#### WORK REQUEST
Where the records appear below, transcribe them exactly, leaving none out.

#### GIVEN DATA
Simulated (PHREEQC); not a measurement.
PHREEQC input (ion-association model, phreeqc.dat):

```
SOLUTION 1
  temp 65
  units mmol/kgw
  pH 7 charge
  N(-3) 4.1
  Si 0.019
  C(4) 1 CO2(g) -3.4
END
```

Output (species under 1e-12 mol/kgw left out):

#### WRITTEN RESPONSE
Simulated (PHREEQC); not a measurement.
PHREEQC input (ion-association model, phreeqc.dat):

```
SOLUTION 1
  temp 65
  units mmol/kgw
  pH 7 charge
  N(-3) 4.1
  Si 0.019
  C(4) 1 CO2(g) -3.4
END
```

Output (species under 1e-12 mol/kgw left out):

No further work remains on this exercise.